.....
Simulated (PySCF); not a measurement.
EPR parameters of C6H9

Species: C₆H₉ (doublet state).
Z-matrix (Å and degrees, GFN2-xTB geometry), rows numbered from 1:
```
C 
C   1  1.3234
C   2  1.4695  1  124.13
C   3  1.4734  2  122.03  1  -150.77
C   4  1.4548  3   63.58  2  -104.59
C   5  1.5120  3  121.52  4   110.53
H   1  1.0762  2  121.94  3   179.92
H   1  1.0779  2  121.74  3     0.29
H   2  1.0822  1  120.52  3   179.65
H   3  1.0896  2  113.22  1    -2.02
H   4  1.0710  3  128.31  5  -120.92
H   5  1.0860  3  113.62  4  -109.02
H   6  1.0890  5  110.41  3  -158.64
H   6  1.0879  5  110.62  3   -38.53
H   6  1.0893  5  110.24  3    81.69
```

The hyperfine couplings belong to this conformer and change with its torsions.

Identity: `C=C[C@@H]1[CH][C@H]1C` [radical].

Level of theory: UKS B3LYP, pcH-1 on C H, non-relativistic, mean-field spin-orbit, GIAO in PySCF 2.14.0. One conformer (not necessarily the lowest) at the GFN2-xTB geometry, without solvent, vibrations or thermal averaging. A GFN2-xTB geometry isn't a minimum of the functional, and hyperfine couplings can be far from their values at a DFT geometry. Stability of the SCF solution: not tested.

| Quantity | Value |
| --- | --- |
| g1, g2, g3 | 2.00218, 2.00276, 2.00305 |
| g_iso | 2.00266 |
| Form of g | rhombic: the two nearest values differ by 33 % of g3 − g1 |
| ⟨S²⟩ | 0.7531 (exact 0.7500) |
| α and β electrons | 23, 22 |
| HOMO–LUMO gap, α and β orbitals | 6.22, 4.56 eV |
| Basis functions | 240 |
.....

◆ **Assignment**
Retype all the material exactly, missing nothing.

◆ **Written reply**
Simulated (PySCF); not a measurement.
EPR parameters of C6H9

Species: C₆H₉ (doublet state).
Z-matrix (Å and degrees, GFN2-xTB geometry), rows numbered from 1:
```
C 
C   1  1.3234
C   2  1.4695  1  124.13
C   3  1.4734  2  122.03  1  -150.77
C   4  1.4548  3   63.58  2  -104.59
C   5  1.5120  3  121.52  4   110.53
H   1  1.0762  2  121.94  3   179.92
H   1  1.0779  2  121.74  3     0.29
H   2  1.0822  1  120.52  3   179.65
H   3  1.0896  2  113.22  1    -2.02
H   4  1.0710  3  128.31  5  -120.92
H   5  1.0860  3  113.62  4  -109.02
H   6  1.0890  5  110.41  3  -158.64
H   6  1.0879  5  110.62  3   -38.53
H   6  1.0893  5  110.24  3    81.69
```

The hyperfine couplings belong to this conformer and change with its torsions.

Identity: `C=C[C@@H]1[CH][C@H]1C` [radical].

Level of theory: UKS B3LYP, pcH-1 on C H, non-relativistic, mean-field spin-orbit, GIAO in PySCF 2.14.0. One conformer (not necessarily the lowest) at the GFN2-xTB geometry, without solvent, vibrations or thermal averaging. A GFN2-xTB geometry isn't a minimum of the functional, and hyperfine couplings can be far from their values at a DFT geometry. Stability of the SCF solution: not tested.

| Quantity | Value |
| --- | --- |
| g1, g2, g3 | 2.00218, 2.00276, 2.00305 |
| g_iso | 2.00266 |
| Form of g | rhombic: the two nearest values differ by 33 % of g3 − g1 |
| ⟨S²⟩ | 0.7531 (exact 0.7500) |
| α and β electrons | 23, 22 |
| HOMO–LUMO gap, α and β orbitals | 6.22, 4.56 eV |
| Basis functions | 240 |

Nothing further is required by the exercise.